↓
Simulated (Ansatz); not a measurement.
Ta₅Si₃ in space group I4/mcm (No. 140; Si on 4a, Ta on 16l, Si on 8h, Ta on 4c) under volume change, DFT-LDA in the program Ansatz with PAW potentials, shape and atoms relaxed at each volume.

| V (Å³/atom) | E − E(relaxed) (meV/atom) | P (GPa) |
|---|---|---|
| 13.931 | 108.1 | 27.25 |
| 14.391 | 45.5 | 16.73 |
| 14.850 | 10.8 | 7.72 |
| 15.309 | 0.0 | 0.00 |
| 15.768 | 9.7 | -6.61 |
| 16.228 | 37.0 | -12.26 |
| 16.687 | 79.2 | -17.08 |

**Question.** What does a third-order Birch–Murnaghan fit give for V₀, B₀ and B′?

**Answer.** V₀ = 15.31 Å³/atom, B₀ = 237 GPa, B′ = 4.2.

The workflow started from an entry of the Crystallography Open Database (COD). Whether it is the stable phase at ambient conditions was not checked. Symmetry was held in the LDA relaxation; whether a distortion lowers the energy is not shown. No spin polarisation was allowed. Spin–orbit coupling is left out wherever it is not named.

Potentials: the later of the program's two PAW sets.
↑

- ACTION ITEM: Give back the records above exactly, limited to the lines between the one holding "9.7 | -6.61 |" and the one holding "GPa, B′ = 4.2.", inclusive.

- ANSWER SPACE:
| 15.768 | 9.7 | -6.61 |
| 16.228 | 37.0 | -12.26 |
| 16.687 | 79.2 | -17.08 |

**Question.** What does a third-order Birch–Murnaghan fit give for V₀, B₀ and B′?

**Answer.** V₀ = 15.31 Å³/atom, B₀ = 237 GPa, B′ = 4.2.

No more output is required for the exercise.